ASSIGNMENT:
From the line with "Task: Predict the" through the line with "Task: And the gap with spin–orbit coupling?", repeat the entries verbatim, both end lines included, and add nothing.

---*---
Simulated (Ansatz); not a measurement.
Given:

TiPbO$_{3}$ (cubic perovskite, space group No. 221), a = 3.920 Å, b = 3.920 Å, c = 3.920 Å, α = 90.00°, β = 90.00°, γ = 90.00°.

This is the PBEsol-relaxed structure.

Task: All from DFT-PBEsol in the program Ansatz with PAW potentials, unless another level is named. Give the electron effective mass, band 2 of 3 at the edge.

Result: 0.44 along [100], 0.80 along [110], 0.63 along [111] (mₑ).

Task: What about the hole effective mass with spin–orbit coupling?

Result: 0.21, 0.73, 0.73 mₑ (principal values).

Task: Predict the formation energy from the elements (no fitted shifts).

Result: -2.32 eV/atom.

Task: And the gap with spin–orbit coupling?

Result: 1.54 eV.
---*---

TASK OUTPUT:
Task: Predict the formation energy from the elements (no fitted shifts).

Result: -2.32 eV/atom.

Task: And the gap with spin–orbit coupling?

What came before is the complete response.